**Work request**
Each line below must be written out exactly as shown.

[Start of section]

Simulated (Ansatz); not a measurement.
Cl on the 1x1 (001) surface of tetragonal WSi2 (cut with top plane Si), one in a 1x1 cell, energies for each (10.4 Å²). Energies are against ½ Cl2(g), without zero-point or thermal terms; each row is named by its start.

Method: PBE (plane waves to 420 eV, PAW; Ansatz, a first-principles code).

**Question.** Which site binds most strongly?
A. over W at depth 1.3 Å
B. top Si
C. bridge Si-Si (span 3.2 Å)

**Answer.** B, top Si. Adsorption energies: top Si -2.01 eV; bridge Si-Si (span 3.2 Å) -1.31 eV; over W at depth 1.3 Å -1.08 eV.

[End of section]

**Written reply**
Simulated (Ansatz); not a measurement.
Cl on the 1x1 (001) surface of tetragonal WSi2 (cut with top plane Si), one in a 1x1 cell, energies for each (10.4 Å²). Energies are against ½ Cl2(g), without zero-point or thermal terms; each row is named by its start.

Method: PBE (plane waves to 420 eV, PAW; Ansatz, a first-principles code).

**Question.** Which site binds most strongly?
A. over W at depth 1.3 Å
B. top Si
C. bridge Si-Si (span 3.2 Å)

**Answer.** B, top Si. Adsorption energies: top Si -2.01 eV; bridge Si-Si (span 3.2 Å) -1.31 eV; over W at depth 1.3 Å -1.08 eV.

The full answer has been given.